(Material provided)

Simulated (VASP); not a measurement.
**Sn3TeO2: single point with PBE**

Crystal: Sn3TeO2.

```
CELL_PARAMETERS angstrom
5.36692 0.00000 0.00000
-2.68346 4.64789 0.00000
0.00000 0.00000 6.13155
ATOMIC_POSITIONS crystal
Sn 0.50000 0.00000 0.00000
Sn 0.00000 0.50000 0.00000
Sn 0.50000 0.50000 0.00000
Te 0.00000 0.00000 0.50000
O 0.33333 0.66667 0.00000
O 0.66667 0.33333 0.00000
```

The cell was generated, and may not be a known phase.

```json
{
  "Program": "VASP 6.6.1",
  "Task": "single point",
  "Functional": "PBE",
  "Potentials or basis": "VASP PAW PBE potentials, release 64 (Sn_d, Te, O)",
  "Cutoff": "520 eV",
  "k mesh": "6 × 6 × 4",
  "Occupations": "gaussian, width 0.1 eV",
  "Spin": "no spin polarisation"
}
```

(End Material provided)

Work order:
Copy out every entry above exactly.

Answer space:
Simulated (VASP); not a measurement.
**Sn3TeO2: single point with PBE**

Crystal: Sn3TeO2.

```
CELL_PARAMETERS angstrom
5.36692 0.00000 0.00000
-2.68346 4.64789 0.00000
0.00000 0.00000 6.13155
ATOMIC_POSITIONS crystal
Sn 0.50000 0.00000 0.00000
Sn 0.00000 0.50000 0.00000
Sn 0.50000 0.50000 0.00000
Te 0.00000 0.00000 0.50000
O 0.33333 0.66667 0.00000
O 0.66667 0.33333 0.00000
```

The cell was generated, and may not be a known phase.

```json
{
  "Program": "VASP 6.6.1",
  "Task": "single point",
  "Functional": "PBE",
  "Potentials or basis": "VASP PAW PBE potentials, release 64 (Sn_d, Te, O)",
  "Cutoff": "520 eV",
  "k mesh": "6 × 6 × 4",
  "Occupations": "gaussian, width 0.1 eV",
  "Spin": "no spin polarisation"
}
```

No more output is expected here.